**RECORDS SHOWN:**
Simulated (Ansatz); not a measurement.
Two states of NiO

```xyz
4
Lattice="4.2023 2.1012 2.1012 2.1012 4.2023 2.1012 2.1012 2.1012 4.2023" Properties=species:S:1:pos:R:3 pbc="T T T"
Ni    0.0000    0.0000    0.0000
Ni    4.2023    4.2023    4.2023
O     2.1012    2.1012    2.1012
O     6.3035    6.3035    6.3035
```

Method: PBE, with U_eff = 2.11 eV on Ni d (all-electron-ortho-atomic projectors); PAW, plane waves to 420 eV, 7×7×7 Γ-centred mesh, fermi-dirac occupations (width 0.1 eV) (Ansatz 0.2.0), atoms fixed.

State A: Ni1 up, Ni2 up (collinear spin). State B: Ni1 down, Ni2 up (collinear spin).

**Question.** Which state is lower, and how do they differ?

**WORK INSTRUCTION:** Repeat the material in full. Change nothing.

**ANSWER SECTION:**
Simulated (Ansatz); not a measurement.
Two states of NiO

```xyz
4
Lattice="4.2023 2.1012 2.1012 2.1012 4.2023 2.1012 2.1012 2.1012 4.2023" Properties=species:S:1:pos:R:3 pbc="T T T"
Ni    0.0000    0.0000    0.0000
Ni    4.2023    4.2023    4.2023
O     2.1012    2.1012    2.1012
O     6.3035    6.3035    6.3035
```

Method: PBE, with U_eff = 2.11 eV on Ni d (all-electron-ortho-atomic projectors); PAW, plane waves to 420 eV, 7×7×7 Γ-centred mesh, fermi-dirac occupations (width 0.1 eV) (Ansatz 0.2.0), atoms fixed.

State A: Ni1 up, Ni2 up (collinear spin). State B: Ni1 down, Ni2 up (collinear spin).

**Question.** Which state is lower, and how do they differ?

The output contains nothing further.